Go through the entries below and write each one out exactly.

Recorded information>
•••••

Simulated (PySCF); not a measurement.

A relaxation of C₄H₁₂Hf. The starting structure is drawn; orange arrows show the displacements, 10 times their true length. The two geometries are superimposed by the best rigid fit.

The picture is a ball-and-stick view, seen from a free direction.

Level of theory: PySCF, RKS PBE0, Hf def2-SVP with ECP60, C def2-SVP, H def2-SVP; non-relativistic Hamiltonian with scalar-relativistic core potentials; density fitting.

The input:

•••••

Result>
Simulated (PySCF); not a measurement.

A relaxation of C₄H₁₂Hf. The starting structure is drawn; orange arrows show the displacements, 10 times their true length. The two geometries are superimposed by the best rigid fit.

The picture is a ball-and-stick view, seen from a free direction.

Level of theory: PySCF, RKS PBE0, Hf def2-SVP with ECP60, C def2-SVP, H def2-SVP; non-relativistic Hamiltonian with scalar-relativistic core potentials; density fitting.

The input:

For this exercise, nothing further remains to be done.